● WORK ITEM
Nothing should be output except the lines from the top of the material below through the line that contains "Frames of a", each exactly as written.

● DATASET EXTRACT
▬▬▬▬▬▬▬▬▬▬
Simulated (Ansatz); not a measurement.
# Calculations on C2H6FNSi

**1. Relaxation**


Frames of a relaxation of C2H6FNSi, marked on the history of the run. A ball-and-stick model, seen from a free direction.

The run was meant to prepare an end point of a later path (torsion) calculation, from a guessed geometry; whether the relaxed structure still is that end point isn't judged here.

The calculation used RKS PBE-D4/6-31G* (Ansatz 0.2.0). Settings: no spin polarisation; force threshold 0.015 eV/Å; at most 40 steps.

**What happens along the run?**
▬▬▬▬▬▬▬▬▬▬

● EXERCISE OUTPUT
Simulated (Ansatz); not a measurement.
# Calculations on C2H6FNSi

**1. Relaxation**


Frames of a relaxation of C2H6FNSi, marked on the history of the run. A ball-and-stick model, seen from a free direction.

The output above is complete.